## Required action
Copy the data precisely, keeping every character.

## Provided material
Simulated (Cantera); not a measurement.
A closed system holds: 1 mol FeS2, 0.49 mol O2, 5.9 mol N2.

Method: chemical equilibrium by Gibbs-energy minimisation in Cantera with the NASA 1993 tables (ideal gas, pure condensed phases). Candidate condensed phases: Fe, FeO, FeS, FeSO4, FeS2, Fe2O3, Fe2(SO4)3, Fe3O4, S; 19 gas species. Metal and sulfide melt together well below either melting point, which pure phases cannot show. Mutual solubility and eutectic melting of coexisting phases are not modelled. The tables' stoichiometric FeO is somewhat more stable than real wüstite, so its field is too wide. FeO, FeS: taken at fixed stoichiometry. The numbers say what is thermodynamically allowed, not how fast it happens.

## Your response
Simulated (Cantera); not a measurement.
A closed system holds: 1 mol FeS2, 0.49 mol O2, 5.9 mol N2.

Method: chemical equilibrium by Gibbs-energy minimisation in Cantera with the NASA 1993 tables (ideal gas, pure condensed phases). Candidate condensed phases: Fe, FeO, FeS, FeSO4, FeS2, Fe2O3, Fe2(SO4)3, Fe3O4, S; 19 gas species. Metal and sulfide melt together well below either melting point, which pure phases cannot show. Mutual solubility and eutectic melting of coexisting phases are not modelled. The tables' stoichiometric FeO is somewhat more stable than real wüstite, so its field is too wide. FeO, FeS: taken at fixed stoichiometry. The numbers say what is thermodynamically allowed, not how fast it happens.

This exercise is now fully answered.